**Work task:**
Return, unaltered, every line from the beginning of the material below up to and including the one with "Caveats: some runs".

**Extracted information:**
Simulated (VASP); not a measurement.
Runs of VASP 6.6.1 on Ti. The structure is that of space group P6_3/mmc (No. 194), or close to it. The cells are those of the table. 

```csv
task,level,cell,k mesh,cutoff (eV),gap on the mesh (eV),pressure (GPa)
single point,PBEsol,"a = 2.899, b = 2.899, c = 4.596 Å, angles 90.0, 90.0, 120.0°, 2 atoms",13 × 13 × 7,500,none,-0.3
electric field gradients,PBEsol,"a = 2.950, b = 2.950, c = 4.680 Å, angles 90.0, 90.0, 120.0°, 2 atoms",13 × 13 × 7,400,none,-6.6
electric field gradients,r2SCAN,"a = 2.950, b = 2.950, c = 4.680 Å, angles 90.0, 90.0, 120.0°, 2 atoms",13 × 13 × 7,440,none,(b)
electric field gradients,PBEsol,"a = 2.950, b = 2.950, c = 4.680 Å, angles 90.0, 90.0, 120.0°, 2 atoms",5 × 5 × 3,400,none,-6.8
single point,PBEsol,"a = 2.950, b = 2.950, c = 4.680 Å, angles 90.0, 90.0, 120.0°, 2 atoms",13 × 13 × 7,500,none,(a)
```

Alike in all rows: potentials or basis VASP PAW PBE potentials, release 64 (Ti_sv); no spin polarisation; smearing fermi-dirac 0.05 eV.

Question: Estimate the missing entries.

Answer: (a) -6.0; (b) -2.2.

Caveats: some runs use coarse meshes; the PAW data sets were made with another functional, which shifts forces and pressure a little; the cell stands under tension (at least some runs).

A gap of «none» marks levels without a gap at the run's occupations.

**Answer space:**
Simulated (VASP); not a measurement.
Runs of VASP 6.6.1 on Ti. The structure is that of space group P6_3/mmc (No. 194), or close to it. The cells are those of the table. 

```csv
task,level,cell,k mesh,cutoff (eV),gap on the mesh (eV),pressure (GPa)
single point,PBEsol,"a = 2.899, b = 2.899, c = 4.596 Å, angles 90.0, 90.0, 120.0°, 2 atoms",13 × 13 × 7,500,none,-0.3
electric field gradients,PBEsol,"a = 2.950, b = 2.950, c = 4.680 Å, angles 90.0, 90.0, 120.0°, 2 atoms",13 × 13 × 7,400,none,-6.6
electric field gradients,r2SCAN,"a = 2.950, b = 2.950, c = 4.680 Å, angles 90.0, 90.0, 120.0°, 2 atoms",13 × 13 × 7,440,none,(b)
electric field gradients,PBEsol,"a = 2.950, b = 2.950, c = 4.680 Å, angles 90.0, 90.0, 120.0°, 2 atoms",5 × 5 × 3,400,none,-6.8
single point,PBEsol,"a = 2.950, b = 2.950, c = 4.680 Å, angles 90.0, 90.0, 120.0°, 2 atoms",13 × 13 × 7,500,none,(a)
```

Alike in all rows: potentials or basis VASP PAW PBE potentials, release 64 (Ti_sv); no spin polarisation; smearing fermi-dirac 0.05 eV.

Question: Estimate the missing entries.

Answer: (a) -6.0; (b) -2.2.

Caveats: some runs use coarse meshes; the PAW data sets were made with another functional, which shifts forces and pressure a little; the cell stands under tension (at least some runs).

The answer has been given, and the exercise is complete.